EXERCISE: Repeat every entry exactly as given.

RECORD EXCERPTS:
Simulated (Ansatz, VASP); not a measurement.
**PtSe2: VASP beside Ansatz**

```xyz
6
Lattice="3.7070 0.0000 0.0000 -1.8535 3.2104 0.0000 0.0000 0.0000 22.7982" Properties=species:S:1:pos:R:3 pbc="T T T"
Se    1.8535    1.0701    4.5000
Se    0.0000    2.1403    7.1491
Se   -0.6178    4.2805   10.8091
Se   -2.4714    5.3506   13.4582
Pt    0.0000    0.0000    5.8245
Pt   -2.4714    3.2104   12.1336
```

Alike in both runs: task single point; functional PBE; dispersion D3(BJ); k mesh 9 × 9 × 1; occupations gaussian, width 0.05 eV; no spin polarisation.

WRITTEN RESPONSE:
Simulated (Ansatz, VASP); not a measurement.
**PtSe2: VASP beside Ansatz**

```xyz
6
Lattice="3.7070 0.0000 0.0000 -1.8535 3.2104 0.0000 0.0000 0.0000 22.7982" Properties=species:S:1:pos:R:3 pbc="T T T"
Se    1.8535    1.0701    4.5000
Se    0.0000    2.1403    7.1491
Se   -0.6178    4.2805   10.8091
Se   -2.4714    5.3506   13.4582
Pt    0.0000    0.0000    5.8245
Pt   -2.4714    3.2104   12.1336
```

Alike in both runs: task single point; functional PBE; dispersion D3(BJ); k mesh 9 × 9 × 1; occupations gaussian, width 0.05 eV; no spin polarisation.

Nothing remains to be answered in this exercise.